■ **Recorded data**:
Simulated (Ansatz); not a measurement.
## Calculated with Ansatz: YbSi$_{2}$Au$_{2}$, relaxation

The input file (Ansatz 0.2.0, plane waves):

■ **Activity**: Repeat exactly, and only, the run of lines from the start of the material above through the line that holds "## Calculated with".

■ **Written response**:
Simulated (Ansatz); not a measurement.
## Calculated with Ansatz: YbSi$_{2}$Au$_{2}$, relaxation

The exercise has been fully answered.